-=-=-

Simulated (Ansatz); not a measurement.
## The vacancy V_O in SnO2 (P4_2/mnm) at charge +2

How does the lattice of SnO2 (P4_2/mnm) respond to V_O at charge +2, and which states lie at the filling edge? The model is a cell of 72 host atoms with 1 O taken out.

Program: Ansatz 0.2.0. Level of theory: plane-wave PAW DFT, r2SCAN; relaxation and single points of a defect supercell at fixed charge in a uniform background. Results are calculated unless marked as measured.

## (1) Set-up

-=-=-

REQUIREMENT: I would like you to output every record exactly as written.

RESPONSE BOX:
Simulated (Ansatz); not a measurement.
## The vacancy V_O in SnO2 (P4_2/mnm) at charge +2

How does the lattice of SnO2 (P4_2/mnm) respond to V_O at charge +2, and which states lie at the filling edge? The model is a cell of 72 host atoms with 1 O taken out.

Program: Ansatz 0.2.0. Level of theory: plane-wave PAW DFT, r2SCAN; relaxation and single points of a defect supercell at fixed charge in a uniform background. Results are calculated unless marked as measured.

## (1) Set-up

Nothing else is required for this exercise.